→ **Exercise**
Output the material exactly, line by line.

++++++++++++++++++++
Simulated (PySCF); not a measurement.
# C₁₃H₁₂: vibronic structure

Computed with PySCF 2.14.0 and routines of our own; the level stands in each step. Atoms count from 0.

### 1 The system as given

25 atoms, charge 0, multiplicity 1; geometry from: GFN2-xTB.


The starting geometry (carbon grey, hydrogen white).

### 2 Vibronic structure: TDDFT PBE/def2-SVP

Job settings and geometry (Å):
++++++++++++++++++++

→ **Written answer**
Simulated (PySCF); not a measurement.
# C₁₃H₁₂: vibronic structure

Computed with PySCF 2.14.0 and routines of our own; the level stands in each step. Atoms count from 0.

### 1 The system as given

25 atoms, charge 0, multiplicity 1; geometry from: GFN2-xTB.


The starting geometry (carbon grey, hydrogen white).

### 2 Vibronic structure: TDDFT PBE/def2-SVP

Job settings and geometry (Å):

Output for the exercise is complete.